EXCERPTED RECORDS:
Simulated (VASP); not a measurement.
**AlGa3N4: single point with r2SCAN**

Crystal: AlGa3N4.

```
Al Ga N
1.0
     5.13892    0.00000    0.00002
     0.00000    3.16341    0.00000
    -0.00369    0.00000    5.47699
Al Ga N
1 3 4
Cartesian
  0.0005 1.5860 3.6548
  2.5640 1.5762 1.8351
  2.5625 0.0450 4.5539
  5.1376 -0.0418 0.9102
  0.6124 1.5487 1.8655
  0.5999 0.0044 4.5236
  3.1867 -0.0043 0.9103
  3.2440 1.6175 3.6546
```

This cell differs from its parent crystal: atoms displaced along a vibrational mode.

ASSIGNMENT: Extract the data in full. Keep it word for word.

ANSWER BOX:
Simulated (VASP); not a measurement.
**AlGa3N4: single point with r2SCAN**

Crystal: AlGa3N4.

```
Al Ga N
1.0
     5.13892    0.00000    0.00002
     0.00000    3.16341    0.00000
    -0.00369    0.00000    5.47699
Al Ga N
1 3 4
Cartesian
  0.0005 1.5860 3.6548
  2.5640 1.5762 1.8351
  2.5625 0.0450 4.5539
  5.1376 -0.0418 0.9102
  0.6124 1.5487 1.8655
  0.5999 0.0044 4.5236
  3.1867 -0.0043 0.9103
  3.2440 1.6175 3.6546
```

This cell differs from its parent crystal: atoms displaced along a vibrational mode.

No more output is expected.